Start of Entries shown

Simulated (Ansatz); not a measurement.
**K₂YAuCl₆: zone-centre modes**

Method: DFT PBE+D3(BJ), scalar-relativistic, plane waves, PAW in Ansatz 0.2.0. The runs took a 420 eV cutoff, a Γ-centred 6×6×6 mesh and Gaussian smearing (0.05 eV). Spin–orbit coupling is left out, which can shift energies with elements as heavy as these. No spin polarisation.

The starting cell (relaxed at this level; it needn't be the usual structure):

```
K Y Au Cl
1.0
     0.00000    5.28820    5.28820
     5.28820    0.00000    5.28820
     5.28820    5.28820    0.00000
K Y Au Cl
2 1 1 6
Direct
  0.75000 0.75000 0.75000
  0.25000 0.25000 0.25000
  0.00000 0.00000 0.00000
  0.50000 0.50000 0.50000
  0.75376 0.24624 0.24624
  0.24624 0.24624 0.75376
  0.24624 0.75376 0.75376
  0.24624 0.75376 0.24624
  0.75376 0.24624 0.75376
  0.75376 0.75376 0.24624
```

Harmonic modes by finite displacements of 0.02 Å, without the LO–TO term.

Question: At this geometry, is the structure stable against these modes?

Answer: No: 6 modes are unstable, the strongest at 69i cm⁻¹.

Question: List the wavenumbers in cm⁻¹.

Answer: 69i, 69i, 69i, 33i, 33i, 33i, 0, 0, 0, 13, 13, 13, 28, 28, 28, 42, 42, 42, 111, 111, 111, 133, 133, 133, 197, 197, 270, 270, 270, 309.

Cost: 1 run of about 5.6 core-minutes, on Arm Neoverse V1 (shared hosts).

End of Entries shown

### Work instruction
Please return exactly the lines from the first line of the material through the one with "270, 270, 309.", and no lines after it.

### Written solution
Simulated (Ansatz); not a measurement.
**K₂YAuCl₆: zone-centre modes**

Method: DFT PBE+D3(BJ), scalar-relativistic, plane waves, PAW in Ansatz 0.2.0. The runs took a 420 eV cutoff, a Γ-centred 6×6×6 mesh and Gaussian smearing (0.05 eV). Spin–orbit coupling is left out, which can shift energies with elements as heavy as these. No spin polarisation.

The starting cell (relaxed at this level; it needn't be the usual structure):

```
K Y Au Cl
1.0
     0.00000    5.28820    5.28820
     5.28820    0.00000    5.28820
     5.28820    5.28820    0.00000
K Y Au Cl
2 1 1 6
Direct
  0.75000 0.75000 0.75000
  0.25000 0.25000 0.25000
  0.00000 0.00000 0.00000
  0.50000 0.50000 0.50000
  0.75376 0.24624 0.24624
  0.24624 0.24624 0.75376
  0.24624 0.75376 0.75376
  0.24624 0.75376 0.24624
  0.75376 0.24624 0.75376
  0.75376 0.75376 0.24624
```

Harmonic modes by finite displacements of 0.02 Å, without the LO–TO term.

Question: At this geometry, is the structure stable against these modes?

Answer: No: 6 modes are unstable, the strongest at 69i cm⁻¹.

Question: List the wavenumbers in cm⁻¹.

Answer: 69i, 69i, 69i, 33i, 33i, 33i, 0, 0, 0, 13, 13, 13, 28, 28, 28, 42, 42, 42, 111, 111, 111, 133, 133, 133, 197, 197, 270, 270, 270, 309.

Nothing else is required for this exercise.